_Work task_. Repeat every entry in full. Match each line exactly.

Data listing START

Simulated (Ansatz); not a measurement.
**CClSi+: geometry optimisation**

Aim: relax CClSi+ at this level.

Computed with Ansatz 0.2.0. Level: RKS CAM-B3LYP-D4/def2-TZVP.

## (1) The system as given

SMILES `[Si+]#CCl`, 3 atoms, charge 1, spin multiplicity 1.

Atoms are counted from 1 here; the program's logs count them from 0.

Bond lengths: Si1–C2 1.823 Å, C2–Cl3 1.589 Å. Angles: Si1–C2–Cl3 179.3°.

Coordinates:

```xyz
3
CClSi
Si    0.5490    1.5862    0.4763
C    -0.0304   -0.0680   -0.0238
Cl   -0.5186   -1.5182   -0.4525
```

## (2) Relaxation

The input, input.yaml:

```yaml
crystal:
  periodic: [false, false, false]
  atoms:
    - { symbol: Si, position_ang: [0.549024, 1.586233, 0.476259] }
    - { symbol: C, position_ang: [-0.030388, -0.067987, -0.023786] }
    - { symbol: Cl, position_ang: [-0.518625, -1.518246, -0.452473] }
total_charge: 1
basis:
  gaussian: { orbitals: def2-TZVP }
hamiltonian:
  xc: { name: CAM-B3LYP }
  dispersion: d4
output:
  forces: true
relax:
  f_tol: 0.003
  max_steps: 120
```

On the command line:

Data listing END

_Written response_.
Simulated (Ansatz); not a measurement.
**CClSi+: geometry optimisation**

Aim: relax CClSi+ at this level.

Computed with Ansatz 0.2.0. Level: RKS CAM-B3LYP-D4/def2-TZVP.

## (1) The system as given

SMILES `[Si+]#CCl`, 3 atoms, charge 1, spin multiplicity 1.

Atoms are counted from 1 here; the program's logs count them from 0.

Bond lengths: Si1–C2 1.823 Å, C2–Cl3 1.589 Å. Angles: Si1–C2–Cl3 179.3°.

Coordinates:

```xyz
3
CClSi
Si    0.5490    1.5862    0.4763
C    -0.0304   -0.0680   -0.0238
Cl   -0.5186   -1.5182   -0.4525
```

## (2) Relaxation

The input, input.yaml:

```yaml
crystal:
  periodic: [false, false, false]
  atoms:
    - { symbol: Si, position_ang: [0.549024, 1.586233, 0.476259] }
    - { symbol: C, position_ang: [-0.030388, -0.067987, -0.023786] }
    - { symbol: Cl, position_ang: [-0.518625, -1.518246, -0.452473] }
total_charge: 1
basis:
  gaussian: { orbitals: def2-TZVP }
hamiltonian:
  xc: { name: CAM-B3LYP }
  dispersion: d4
output:
  forces: true
relax:
  f_tol: 0.003
  max_steps: 120
```

On the command line:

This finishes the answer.